» Work order:
Only the lines from the start of the data through the one containing "What infrared bands" belong in your answer; return them exactly.

» Material supplied:

[Start of section]

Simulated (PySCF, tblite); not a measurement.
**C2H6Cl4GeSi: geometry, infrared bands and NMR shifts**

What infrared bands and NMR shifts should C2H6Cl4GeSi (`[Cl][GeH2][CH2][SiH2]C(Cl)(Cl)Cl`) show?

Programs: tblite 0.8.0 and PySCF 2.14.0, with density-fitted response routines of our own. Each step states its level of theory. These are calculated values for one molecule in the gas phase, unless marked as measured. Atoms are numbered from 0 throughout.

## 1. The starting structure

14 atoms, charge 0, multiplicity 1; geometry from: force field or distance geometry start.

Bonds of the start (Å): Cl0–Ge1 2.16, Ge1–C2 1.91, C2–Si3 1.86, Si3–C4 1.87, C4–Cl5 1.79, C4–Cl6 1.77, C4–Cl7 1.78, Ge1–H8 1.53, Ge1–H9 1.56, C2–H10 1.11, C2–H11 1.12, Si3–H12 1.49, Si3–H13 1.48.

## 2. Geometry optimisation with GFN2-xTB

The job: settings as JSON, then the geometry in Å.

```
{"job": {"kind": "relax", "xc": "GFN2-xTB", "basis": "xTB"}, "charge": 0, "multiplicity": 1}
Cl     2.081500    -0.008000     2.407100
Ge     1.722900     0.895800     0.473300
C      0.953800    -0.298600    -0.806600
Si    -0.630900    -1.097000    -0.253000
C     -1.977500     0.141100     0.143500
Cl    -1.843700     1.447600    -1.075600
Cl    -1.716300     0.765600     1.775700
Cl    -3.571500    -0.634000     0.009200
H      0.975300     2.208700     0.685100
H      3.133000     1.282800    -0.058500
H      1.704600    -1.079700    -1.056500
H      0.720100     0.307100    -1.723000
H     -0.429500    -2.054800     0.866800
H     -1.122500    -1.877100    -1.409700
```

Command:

[End of section]

» Response:
Simulated (PySCF, tblite); not a measurement.
**C2H6Cl4GeSi: geometry, infrared bands and NMR shifts**

What infrared bands and NMR shifts should C2H6Cl4GeSi (`[Cl][GeH2][CH2][SiH2]C(Cl)(Cl)Cl`) show?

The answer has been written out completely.